* Study material
....

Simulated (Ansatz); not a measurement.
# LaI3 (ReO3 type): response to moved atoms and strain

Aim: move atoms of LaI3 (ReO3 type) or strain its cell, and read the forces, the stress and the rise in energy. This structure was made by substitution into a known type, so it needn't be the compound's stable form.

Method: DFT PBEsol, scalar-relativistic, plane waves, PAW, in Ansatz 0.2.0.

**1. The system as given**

....

* Requirement
Print out the whole listing exactly as it appears.

* Your solution
Simulated (Ansatz); not a measurement.
# LaI3 (ReO3 type): response to moved atoms and strain

Aim: move atoms of LaI3 (ReO3 type) or strain its cell, and read the forces, the stress and the rise in energy. This structure was made by substitution into a known type, so it needn't be the compound's stable form.

Method: DFT PBEsol, scalar-relativistic, plane waves, PAW, in Ansatz 0.2.0.

**1. The system as given**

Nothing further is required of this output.